§ **BRIEF**
Set down exactly the entries below, beginning at their first line and ending at the line with "Method: frozen-core CCSD(T)/def2-TZVP, restricted".

-.-.-
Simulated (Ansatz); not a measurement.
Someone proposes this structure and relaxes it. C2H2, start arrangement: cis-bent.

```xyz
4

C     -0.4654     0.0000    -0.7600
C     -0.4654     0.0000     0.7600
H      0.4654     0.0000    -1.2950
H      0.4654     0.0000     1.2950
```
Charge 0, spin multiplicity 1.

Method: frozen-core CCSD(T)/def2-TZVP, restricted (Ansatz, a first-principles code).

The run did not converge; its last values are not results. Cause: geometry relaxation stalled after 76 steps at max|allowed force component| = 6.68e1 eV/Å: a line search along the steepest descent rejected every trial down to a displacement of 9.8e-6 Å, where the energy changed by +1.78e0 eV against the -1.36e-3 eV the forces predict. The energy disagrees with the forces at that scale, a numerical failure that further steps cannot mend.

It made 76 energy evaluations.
-.-.-

§ **WRITTEN SOLUTION**
Simulated (Ansatz); not a measurement.
Someone proposes this structure and relaxes it. C2H2, start arrangement: cis-bent.

```xyz
4

C     -0.4654     0.0000    -0.7600
C     -0.4654     0.0000     0.7600
H      0.4654     0.0000    -1.2950
H      0.4654     0.0000     1.2950
```
Charge 0, spin multiplicity 1.

Method: frozen-core CCSD(T)/def2-TZVP, restricted (Ansatz, a first-principles code).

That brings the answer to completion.